> [Exercise] From the entries below, please output exactly the lines starting at the one containing "The cell comes" and ending at the one containing "the equilibrium geometry**", both included.

= = = = =

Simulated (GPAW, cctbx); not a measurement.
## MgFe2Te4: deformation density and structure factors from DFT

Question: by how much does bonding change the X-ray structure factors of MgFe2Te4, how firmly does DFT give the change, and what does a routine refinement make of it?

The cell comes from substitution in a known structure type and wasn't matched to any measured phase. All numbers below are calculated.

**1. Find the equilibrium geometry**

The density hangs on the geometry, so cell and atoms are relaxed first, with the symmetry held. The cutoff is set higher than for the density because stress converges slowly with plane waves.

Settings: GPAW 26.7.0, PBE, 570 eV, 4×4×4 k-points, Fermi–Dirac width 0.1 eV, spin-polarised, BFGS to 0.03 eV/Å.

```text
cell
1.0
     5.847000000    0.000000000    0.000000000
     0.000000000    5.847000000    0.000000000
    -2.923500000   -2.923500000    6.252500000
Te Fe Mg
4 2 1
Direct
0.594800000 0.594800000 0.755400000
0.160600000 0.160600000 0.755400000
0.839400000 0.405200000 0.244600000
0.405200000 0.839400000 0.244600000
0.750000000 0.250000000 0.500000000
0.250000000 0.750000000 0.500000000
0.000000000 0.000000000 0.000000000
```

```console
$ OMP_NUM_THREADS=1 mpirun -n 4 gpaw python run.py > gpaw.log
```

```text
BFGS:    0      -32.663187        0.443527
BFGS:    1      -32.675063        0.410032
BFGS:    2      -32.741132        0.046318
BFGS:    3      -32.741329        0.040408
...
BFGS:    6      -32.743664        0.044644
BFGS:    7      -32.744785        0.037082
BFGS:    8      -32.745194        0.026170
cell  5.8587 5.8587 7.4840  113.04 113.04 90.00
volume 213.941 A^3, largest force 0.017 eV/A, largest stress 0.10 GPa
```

= = = = =

> [Your solution]
The cell comes from substitution in a known structure type and wasn't matched to any measured phase. All numbers below are calculated.

**1. Find the equilibrium geometry**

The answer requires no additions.